---------- Data records ----------

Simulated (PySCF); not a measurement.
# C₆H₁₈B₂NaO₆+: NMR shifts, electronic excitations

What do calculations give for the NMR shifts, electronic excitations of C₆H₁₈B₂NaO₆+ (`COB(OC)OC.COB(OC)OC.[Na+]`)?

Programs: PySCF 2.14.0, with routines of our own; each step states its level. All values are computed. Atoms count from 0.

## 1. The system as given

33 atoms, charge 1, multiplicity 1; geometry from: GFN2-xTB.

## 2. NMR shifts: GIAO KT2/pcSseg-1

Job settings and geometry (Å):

----------

Take the entries and print them exactly. Keep every line.

Simulated (PySCF); not a measurement.
# C₆H₁₈B₂NaO₆+: NMR shifts, electronic excitations

What do calculations give for the NMR shifts, electronic excitations of C₆H₁₈B₂NaO₆+ (`COB(OC)OC.COB(OC)OC.[Na+]`)?

Programs: PySCF 2.14.0, with routines of our own; each step states its level. All values are computed. Atoms count from 0.

## 1. The system as given

33 atoms, charge 1, multiplicity 1; geometry from: GFN2-xTB.

## 2. NMR shifts: GIAO KT2/pcSseg-1

Job settings and geometry (Å):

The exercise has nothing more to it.